Data to examine START

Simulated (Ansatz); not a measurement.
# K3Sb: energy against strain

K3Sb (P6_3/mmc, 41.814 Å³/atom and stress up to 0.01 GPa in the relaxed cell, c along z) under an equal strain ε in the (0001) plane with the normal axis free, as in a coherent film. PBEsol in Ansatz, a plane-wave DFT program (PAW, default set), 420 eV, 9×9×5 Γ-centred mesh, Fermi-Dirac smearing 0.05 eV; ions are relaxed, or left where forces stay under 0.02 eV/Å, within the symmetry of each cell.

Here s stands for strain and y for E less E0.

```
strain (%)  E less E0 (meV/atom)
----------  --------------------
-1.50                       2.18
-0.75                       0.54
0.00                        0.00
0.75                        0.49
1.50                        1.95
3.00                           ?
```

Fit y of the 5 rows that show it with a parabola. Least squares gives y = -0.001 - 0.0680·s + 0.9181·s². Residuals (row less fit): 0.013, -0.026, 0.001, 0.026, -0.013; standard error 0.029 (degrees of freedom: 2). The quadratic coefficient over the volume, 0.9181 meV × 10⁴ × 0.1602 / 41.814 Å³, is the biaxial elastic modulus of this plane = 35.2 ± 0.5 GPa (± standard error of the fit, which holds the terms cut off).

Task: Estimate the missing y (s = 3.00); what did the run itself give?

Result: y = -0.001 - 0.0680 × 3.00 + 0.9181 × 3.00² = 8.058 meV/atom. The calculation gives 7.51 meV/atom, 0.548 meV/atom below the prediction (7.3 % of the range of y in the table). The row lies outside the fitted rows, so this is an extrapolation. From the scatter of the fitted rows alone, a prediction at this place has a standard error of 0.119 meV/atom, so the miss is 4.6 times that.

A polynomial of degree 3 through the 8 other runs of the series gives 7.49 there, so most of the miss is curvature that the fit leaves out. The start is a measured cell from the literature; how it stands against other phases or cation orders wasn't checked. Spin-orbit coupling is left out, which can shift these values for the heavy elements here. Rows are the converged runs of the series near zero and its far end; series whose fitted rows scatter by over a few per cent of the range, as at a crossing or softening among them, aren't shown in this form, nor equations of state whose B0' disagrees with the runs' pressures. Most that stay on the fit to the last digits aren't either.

Data to examine END

Your reply should hold only the lines from the first line of the records through the one with "Task: Estimate the", reproduced word for word.

◆ **Solution**:
Simulated (Ansatz); not a measurement.
# K3Sb: energy against strain

K3Sb (P6_3/mmc, 41.814 Å³/atom and stress up to 0.01 GPa in the relaxed cell, c along z) under an equal strain ε in the (0001) plane with the normal axis free, as in a coherent film. PBEsol in Ansatz, a plane-wave DFT program (PAW, default set), 420 eV, 9×9×5 Γ-centred mesh, Fermi-Dirac smearing 0.05 eV; ions are relaxed, or left where forces stay under 0.02 eV/Å, within the symmetry of each cell.

Here s stands for strain and y for E less E0.

```
strain (%)  E less E0 (meV/atom)
----------  --------------------
-1.50                       2.18
-0.75                       0.54
0.00                        0.00
0.75                        0.49
1.50                        1.95
3.00                           ?
```

Fit y of the 5 rows that show it with a parabola. Least squares gives y = -0.001 - 0.0680·s + 0.9181·s². Residuals (row less fit): 0.013, -0.026, 0.001, 0.026, -0.013; standard error 0.029 (degrees of freedom: 2). The quadratic coefficient over the volume, 0.9181 meV × 10⁴ × 0.1602 / 41.814 Å³, is the biaxial elastic modulus of this plane = 35.2 ± 0.5 GPa (± standard error of the fit, which holds the terms cut off).

Task: Estimate the missing y (s = 3.00); what did the run itself give?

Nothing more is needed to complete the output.